> Assigned task: Each entry in the material below should be reproduced exactly.

> Material provided:
== == ==
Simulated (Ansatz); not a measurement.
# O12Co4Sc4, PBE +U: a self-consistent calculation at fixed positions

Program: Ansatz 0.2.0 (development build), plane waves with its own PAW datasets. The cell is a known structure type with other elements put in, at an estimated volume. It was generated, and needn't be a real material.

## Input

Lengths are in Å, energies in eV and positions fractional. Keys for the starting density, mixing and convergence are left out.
== == ==

> Problem solution:
Simulated (Ansatz); not a measurement.
# O12Co4Sc4, PBE +U: a self-consistent calculation at fixed positions

Program: Ansatz 0.2.0 (development build), plane waves with its own PAW datasets. The cell is a known structure type with other elements put in, at an estimated volume. It was generated, and needn't be a real material.

## Input

Lengths are in Å, energies in eV and positions fractional. Keys for the starting density, mixing and convergence are left out.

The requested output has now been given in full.